☆ ☆ ☆ ☆ ☆ ☆ ☆
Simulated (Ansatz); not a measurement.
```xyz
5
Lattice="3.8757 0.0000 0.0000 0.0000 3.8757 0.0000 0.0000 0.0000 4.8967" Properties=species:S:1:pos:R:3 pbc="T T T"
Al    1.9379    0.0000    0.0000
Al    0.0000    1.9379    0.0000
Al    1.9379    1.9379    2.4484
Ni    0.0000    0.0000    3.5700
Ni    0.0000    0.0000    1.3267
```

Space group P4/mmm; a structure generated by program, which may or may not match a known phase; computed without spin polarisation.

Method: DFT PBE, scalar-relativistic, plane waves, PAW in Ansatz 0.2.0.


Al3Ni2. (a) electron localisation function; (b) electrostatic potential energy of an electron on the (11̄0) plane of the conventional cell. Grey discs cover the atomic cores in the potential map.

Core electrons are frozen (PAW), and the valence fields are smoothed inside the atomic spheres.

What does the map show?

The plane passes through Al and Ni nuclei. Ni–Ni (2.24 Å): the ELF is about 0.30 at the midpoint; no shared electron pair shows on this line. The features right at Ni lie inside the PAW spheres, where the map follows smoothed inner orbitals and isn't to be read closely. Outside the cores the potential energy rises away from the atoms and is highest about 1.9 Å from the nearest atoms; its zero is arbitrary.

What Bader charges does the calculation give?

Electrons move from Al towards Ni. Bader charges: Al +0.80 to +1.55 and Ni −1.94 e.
☆ ☆ ☆ ☆ ☆ ☆ ☆

REQUIREMENT:
Beginning with the very first line of the material above, give each line again exactly, ending with the line that contains "What does the map show?".

EXPECTED ANSWER:
Simulated (Ansatz); not a measurement.
```xyz
5
Lattice="3.8757 0.0000 0.0000 0.0000 3.8757 0.0000 0.0000 0.0000 4.8967" Properties=species:S:1:pos:R:3 pbc="T T T"
Al    1.9379    0.0000    0.0000
Al    0.0000    1.9379    0.0000
Al    1.9379    1.9379    2.4484
Ni    0.0000    0.0000    3.5700
Ni    0.0000    0.0000    1.3267
```

Space group P4/mmm; a structure generated by program, which may or may not match a known phase; computed without spin polarisation.

Method: DFT PBE, scalar-relativistic, plane waves, PAW in Ansatz 0.2.0.


Al3Ni2. (a) electron localisation function; (b) electrostatic potential energy of an electron on the (11̄0) plane of the conventional cell. Grey discs cover the atomic cores in the potential map.

Core electrons are frozen (PAW), and the valence fields are smoothed inside the atomic spheres.

What does the map show?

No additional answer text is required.